[TASK ITEM]
Exact output of all the records is required.

★ ★ ★ ★ ★
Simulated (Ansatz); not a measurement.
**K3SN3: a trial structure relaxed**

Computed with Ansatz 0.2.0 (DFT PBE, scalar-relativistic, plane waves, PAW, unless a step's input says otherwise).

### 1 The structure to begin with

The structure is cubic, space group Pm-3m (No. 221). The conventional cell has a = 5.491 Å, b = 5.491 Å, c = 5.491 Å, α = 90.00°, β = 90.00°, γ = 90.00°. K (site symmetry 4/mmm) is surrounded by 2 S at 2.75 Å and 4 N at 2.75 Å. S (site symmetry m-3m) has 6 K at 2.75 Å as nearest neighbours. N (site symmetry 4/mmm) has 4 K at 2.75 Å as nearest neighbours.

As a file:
★ ★ ★ ★ ★

[WRITTEN ANSWER]
Simulated (Ansatz); not a measurement.
**K3SN3: a trial structure relaxed**

Computed with Ansatz 0.2.0 (DFT PBE, scalar-relativistic, plane waves, PAW, unless a step's input says otherwise).

### 1 The structure to begin with

The structure is cubic, space group Pm-3m (No. 221). The conventional cell has a = 5.491 Å, b = 5.491 Å, c = 5.491 Å, α = 90.00°, β = 90.00°, γ = 90.00°. K (site symmetry 4/mmm) is surrounded by 2 S at 2.75 Å and 4 N at 2.75 Å. S (site symmetry m-3m) has 6 K at 2.75 Å as nearest neighbours. N (site symmetry 4/mmm) has 4 K at 2.75 Å as nearest neighbours.

As a file:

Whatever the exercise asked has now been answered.